● **ACTIVITY**
Return only that part of the material below which starts with the line containing "- Total spin moment of the cell: about 2.8 μB" and goes on through the line containing "moment, μB |", restated exactly.

==================================================

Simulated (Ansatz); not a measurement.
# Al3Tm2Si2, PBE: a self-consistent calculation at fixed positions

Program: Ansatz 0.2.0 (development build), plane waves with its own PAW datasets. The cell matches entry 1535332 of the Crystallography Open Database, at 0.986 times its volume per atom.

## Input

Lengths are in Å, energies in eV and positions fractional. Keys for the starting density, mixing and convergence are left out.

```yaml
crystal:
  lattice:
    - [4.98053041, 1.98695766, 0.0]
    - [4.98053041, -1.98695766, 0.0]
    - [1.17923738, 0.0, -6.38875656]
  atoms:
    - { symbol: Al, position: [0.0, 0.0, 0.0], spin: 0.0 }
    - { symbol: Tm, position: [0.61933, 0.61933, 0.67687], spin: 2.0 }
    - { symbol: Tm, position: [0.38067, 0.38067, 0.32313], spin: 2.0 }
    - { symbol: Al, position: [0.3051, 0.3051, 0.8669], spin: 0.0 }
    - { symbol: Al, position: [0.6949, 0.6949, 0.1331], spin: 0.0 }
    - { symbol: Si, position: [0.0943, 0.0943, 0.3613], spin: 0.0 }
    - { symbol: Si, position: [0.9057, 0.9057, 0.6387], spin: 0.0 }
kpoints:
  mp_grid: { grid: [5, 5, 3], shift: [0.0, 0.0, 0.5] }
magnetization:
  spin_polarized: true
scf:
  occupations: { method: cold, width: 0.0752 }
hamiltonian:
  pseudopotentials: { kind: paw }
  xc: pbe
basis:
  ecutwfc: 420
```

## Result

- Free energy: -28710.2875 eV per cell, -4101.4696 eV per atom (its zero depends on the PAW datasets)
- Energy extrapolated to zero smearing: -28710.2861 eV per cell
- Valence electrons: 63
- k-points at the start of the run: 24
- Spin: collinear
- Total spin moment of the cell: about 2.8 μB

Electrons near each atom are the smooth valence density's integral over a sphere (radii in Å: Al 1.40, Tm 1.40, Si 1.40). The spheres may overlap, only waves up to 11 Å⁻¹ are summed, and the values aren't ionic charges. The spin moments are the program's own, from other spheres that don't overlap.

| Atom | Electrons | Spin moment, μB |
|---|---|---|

==================================================

● **ANSWER SECTION**
- Total spin moment of the cell: about 2.8 μB

Electrons near each atom are the smooth valence density's integral over a sphere (radii in Å: Al 1.40, Tm 1.40, Si 1.40). The spheres may overlap, only waves up to 11 Å⁻¹ are summed, and the values aren't ionic charges. The spin moments are the program's own, from other spheres that don't overlap.

| Atom | Electrons | Spin moment, μB |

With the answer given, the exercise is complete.